Could you retype, exactly as written, every line from the top of the records through the line that contains "A: Only as far"?

========================

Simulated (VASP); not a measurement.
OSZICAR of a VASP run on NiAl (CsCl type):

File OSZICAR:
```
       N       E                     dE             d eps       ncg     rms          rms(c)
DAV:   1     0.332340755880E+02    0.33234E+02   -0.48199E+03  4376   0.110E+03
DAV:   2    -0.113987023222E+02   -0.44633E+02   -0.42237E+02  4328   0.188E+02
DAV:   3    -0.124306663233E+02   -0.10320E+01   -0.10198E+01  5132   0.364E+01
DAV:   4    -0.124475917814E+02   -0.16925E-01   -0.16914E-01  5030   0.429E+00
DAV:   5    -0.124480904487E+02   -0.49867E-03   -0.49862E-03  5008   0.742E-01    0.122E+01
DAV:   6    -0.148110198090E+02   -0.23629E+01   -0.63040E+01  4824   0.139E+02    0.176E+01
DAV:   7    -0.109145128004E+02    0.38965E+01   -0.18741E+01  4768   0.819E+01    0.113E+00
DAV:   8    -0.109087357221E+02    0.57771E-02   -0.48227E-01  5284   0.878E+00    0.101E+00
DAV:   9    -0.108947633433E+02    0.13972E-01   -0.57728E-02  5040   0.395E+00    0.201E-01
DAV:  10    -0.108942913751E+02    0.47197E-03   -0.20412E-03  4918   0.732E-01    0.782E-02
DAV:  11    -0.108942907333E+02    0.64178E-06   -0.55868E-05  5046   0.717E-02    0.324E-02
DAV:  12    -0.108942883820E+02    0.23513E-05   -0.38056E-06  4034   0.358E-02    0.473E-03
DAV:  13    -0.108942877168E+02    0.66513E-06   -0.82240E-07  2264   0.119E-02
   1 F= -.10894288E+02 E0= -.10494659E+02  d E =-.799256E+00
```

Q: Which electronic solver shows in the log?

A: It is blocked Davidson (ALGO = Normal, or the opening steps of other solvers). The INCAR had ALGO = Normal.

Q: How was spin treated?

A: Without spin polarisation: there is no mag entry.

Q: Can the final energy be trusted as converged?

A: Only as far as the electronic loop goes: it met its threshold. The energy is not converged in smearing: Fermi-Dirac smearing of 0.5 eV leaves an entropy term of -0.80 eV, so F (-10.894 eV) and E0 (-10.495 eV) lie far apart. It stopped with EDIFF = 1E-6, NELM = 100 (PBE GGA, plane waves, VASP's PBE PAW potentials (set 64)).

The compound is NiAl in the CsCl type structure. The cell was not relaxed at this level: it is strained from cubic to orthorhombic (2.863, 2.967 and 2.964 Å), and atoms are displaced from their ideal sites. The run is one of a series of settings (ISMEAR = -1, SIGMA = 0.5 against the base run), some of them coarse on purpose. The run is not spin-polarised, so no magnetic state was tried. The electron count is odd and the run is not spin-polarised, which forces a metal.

========================

## [Result]
Simulated (VASP); not a measurement.
OSZICAR of a VASP run on NiAl (CsCl type):

File OSZICAR:
```
       N       E                     dE             d eps       ncg     rms          rms(c)
DAV:   1     0.332340755880E+02    0.33234E+02   -0.48199E+03  4376   0.110E+03
DAV:   2    -0.113987023222E+02   -0.44633E+02   -0.42237E+02  4328   0.188E+02
DAV:   3    -0.124306663233E+02   -0.10320E+01   -0.10198E+01  5132   0.364E+01
DAV:   4    -0.124475917814E+02   -0.16925E-01   -0.16914E-01  5030   0.429E+00
DAV:   5    -0.124480904487E+02   -0.49867E-03   -0.49862E-03  5008   0.742E-01    0.122E+01
DAV:   6    -0.148110198090E+02   -0.23629E+01   -0.63040E+01  4824   0.139E+02    0.176E+01
DAV:   7    -0.109145128004E+02    0.38965E+01   -0.18741E+01  4768   0.819E+01    0.113E+00
DAV:   8    -0.109087357221E+02    0.57771E-02   -0.48227E-01  5284   0.878E+00    0.101E+00
DAV:   9    -0.108947633433E+02    0.13972E-01   -0.57728E-02  5040   0.395E+00    0.201E-01
DAV:  10    -0.108942913751E+02    0.47197E-03   -0.20412E-03  4918   0.732E-01    0.782E-02
DAV:  11    -0.108942907333E+02    0.64178E-06   -0.55868E-05  5046   0.717E-02    0.324E-02
DAV:  12    -0.108942883820E+02    0.23513E-05   -0.38056E-06  4034   0.358E-02    0.473E-03
DAV:  13    -0.108942877168E+02    0.66513E-06   -0.82240E-07  2264   0.119E-02
   1 F= -.10894288E+02 E0= -.10494659E+02  d E =-.799256E+00
```

Q: Which electronic solver shows in the log?

A: It is blocked Davidson (ALGO = Normal, or the opening steps of other solvers). The INCAR had ALGO = Normal.

Q: How was spin treated?

A: Without spin polarisation: there is no mag entry.

Q: Can the final energy be trusted as converged?

A: Only as far as the electronic loop goes: it met its threshold. The energy is not converged in smearing: Fermi-Dirac smearing of 0.5 eV leaves an entropy term of -0.80 eV, so F (-10.894 eV) and E0 (-10.495 eV) lie far apart. It stopped with EDIFF = 1E-6, NELM = 100 (PBE GGA, plane waves, VASP's PBE PAW potentials (set 64)).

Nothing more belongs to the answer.